_Action item_
Copy out the entries below exactly as they stand, but only from the line containing "a = 3.254 Å." through the line containing "Space group Pm-3m".

_Given information_
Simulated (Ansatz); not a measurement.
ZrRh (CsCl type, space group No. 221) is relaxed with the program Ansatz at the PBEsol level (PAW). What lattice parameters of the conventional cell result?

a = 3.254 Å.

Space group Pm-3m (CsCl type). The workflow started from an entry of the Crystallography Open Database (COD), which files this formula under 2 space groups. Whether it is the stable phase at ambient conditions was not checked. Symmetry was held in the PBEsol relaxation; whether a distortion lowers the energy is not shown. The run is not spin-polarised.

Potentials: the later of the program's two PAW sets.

_Response area_
a = 3.254 Å.

Space group Pm-3m (CsCl type). The workflow started from an entry of the Crystallography Open Database (COD), which files this formula under 2 space groups. Whether it is the stable phase at ambient conditions was not checked. Symmetry was held in the PBEsol relaxation; whether a distortion lowers the energy is not shown. The run is not spin-polarised.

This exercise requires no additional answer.